Assignment>
Using the data beneath this instruction, retype only the lines from the one that contains "The force constants" down to the one that contains "The modes at", both included, exactly as they appear.

═══ Supplied material

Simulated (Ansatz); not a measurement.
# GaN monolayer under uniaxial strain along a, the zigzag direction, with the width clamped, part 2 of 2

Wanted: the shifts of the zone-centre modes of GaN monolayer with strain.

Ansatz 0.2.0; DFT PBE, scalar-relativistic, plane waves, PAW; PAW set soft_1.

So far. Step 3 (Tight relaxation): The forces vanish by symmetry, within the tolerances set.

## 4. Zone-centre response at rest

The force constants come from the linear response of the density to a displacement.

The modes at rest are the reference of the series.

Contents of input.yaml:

══════

Worked solution>
The force constants come from the linear response of the density to a displacement.

The modes at rest are the reference of the series.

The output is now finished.